── DATA PROVIDED ──
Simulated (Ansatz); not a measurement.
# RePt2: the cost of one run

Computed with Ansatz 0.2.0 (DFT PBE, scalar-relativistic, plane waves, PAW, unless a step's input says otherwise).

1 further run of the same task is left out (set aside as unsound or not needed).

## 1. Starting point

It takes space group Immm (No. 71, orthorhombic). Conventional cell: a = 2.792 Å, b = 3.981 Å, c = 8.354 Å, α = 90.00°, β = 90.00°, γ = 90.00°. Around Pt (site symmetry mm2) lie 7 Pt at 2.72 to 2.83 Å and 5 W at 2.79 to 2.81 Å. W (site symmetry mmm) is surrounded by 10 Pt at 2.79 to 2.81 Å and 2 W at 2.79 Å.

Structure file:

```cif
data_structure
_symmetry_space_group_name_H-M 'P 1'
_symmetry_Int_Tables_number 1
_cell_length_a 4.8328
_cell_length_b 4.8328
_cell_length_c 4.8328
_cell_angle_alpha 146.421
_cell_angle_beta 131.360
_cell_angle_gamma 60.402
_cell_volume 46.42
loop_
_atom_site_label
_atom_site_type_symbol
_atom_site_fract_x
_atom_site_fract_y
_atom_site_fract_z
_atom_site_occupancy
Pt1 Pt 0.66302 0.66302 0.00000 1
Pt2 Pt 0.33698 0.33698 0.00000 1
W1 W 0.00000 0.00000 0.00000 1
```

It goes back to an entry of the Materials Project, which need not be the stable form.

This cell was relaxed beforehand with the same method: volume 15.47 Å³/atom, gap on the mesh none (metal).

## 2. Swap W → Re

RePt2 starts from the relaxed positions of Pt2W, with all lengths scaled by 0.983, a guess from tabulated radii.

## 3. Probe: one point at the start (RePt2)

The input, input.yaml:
───

◆ ACTION ITEM
Lines from the top of the data above through the line containing "## 1. Starting point" must be repeated exactly. All other lines stay out.

◆ PROBLEM SOLUTION
Simulated (Ansatz); not a measurement.
# RePt2: the cost of one run

Computed with Ansatz 0.2.0 (DFT PBE, scalar-relativistic, plane waves, PAW, unless a step's input says otherwise).

1 further run of the same task is left out (set aside as unsound or not needed).

## 1. Starting point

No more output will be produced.